*** DATA LISTING Section Begins ***

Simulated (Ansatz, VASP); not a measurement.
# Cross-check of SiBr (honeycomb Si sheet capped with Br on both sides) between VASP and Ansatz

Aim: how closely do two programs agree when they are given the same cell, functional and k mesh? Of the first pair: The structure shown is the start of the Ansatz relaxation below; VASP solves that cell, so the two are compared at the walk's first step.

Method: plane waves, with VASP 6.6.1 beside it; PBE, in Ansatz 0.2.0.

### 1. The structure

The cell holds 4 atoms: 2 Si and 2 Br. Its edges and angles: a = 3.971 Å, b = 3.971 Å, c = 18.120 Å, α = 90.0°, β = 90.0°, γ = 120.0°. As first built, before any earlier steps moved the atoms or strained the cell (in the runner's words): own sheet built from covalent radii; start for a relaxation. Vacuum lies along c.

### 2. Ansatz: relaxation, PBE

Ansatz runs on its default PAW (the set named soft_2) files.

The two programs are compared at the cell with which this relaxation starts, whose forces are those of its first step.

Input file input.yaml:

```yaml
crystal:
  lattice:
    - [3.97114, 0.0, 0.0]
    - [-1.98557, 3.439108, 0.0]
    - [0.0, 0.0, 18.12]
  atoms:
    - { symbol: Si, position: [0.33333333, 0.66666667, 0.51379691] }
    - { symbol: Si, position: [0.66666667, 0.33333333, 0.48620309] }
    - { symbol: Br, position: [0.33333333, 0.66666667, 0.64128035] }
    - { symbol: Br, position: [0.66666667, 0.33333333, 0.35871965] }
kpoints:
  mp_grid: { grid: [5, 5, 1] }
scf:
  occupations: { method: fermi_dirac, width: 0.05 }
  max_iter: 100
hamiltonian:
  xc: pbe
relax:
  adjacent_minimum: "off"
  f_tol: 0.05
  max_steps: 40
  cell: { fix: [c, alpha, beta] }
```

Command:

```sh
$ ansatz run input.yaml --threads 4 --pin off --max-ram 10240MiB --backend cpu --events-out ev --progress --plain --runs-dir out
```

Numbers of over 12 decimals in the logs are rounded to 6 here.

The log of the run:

*** DATA LISTING Section Ends ***

ASSIGNMENT
Please output an exact copy of the lines above, from the opening line of the data down to the line that contains "Numbers of over".

RESULT
Simulated (Ansatz, VASP); not a measurement.
# Cross-check of SiBr (honeycomb Si sheet capped with Br on both sides) between VASP and Ansatz

Aim: how closely do two programs agree when they are given the same cell, functional and k mesh? Of the first pair: The structure shown is the start of the Ansatz relaxation below; VASP solves that cell, so the two are compared at the walk's first step.

Method: plane waves, with VASP 6.6.1 beside it; PBE, in Ansatz 0.2.0.

### 1. The structure

The cell holds 4 atoms: 2 Si and 2 Br. Its edges and angles: a = 3.971 Å, b = 3.971 Å, c = 18.120 Å, α = 90.0°, β = 90.0°, γ = 120.0°. As first built, before any earlier steps moved the atoms or strained the cell (in the runner's words): own sheet built from covalent radii; start for a relaxation. Vacuum lies along c.

### 2. Ansatz: relaxation, PBE

Ansatz runs on its default PAW (the set named soft_2) files.

The two programs are compared at the cell with which this relaxation starts, whose forces are those of its first step.

Input file input.yaml:

```yaml
crystal:
  lattice:
    - [3.97114, 0.0, 0.0]
    - [-1.98557, 3.439108, 0.0]
    - [0.0, 0.0, 18.12]
  atoms:
    - { symbol: Si, position: [0.33333333, 0.66666667, 0.51379691] }
    - { symbol: Si, position: [0.66666667, 0.33333333, 0.48620309] }
    - { symbol: Br, position: [0.33333333, 0.66666667, 0.64128035] }
    - { symbol: Br, position: [0.66666667, 0.33333333, 0.35871965] }
kpoints:
  mp_grid: { grid: [5, 5, 1] }
scf:
  occupations: { method: fermi_dirac, width: 0.05 }
  max_iter: 100
hamiltonian:
  xc: pbe
relax:
  adjacent_minimum: "off"
  f_tol: 0.05
  max_steps: 40
  cell: { fix: [c, alpha, beta] }
```

Command:

```sh
$ ansatz run input.yaml --threads 4 --pin off --max-ram 10240MiB --backend cpu --events-out ev --progress --plain --runs-dir out
```

Numbers of over 12 decimals in the logs are rounded to 6 here.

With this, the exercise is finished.